Stored data>
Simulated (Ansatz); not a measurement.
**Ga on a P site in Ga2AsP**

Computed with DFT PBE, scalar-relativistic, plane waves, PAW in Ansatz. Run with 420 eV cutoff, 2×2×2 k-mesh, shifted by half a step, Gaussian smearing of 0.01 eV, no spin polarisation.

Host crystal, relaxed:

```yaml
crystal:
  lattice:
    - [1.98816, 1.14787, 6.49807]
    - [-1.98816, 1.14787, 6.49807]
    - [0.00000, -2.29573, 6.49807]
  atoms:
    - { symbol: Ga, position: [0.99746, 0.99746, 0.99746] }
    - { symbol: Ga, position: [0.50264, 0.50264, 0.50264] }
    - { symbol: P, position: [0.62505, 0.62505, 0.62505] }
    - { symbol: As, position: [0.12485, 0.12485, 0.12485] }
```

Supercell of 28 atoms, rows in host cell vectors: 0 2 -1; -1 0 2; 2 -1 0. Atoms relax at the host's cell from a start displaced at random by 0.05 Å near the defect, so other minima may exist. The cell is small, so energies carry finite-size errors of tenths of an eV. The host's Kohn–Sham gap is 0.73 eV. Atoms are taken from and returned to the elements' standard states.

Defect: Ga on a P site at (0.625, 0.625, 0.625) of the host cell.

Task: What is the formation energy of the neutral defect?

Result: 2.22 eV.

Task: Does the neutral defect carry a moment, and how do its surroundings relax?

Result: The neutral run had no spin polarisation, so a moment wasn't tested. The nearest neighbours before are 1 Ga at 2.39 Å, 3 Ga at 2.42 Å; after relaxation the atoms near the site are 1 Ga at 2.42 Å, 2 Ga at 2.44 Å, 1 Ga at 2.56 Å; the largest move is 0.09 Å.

Exercise> All that is needed is the exact run of lines above from the line containing "Task: What is" through the line containing "Task: Does the", both of them included.

Answer box>
Task: What is the formation energy of the neutral defect?

Result: 2.22 eV.

Task: Does the neutral defect carry a moment, and how do its surroundings relax?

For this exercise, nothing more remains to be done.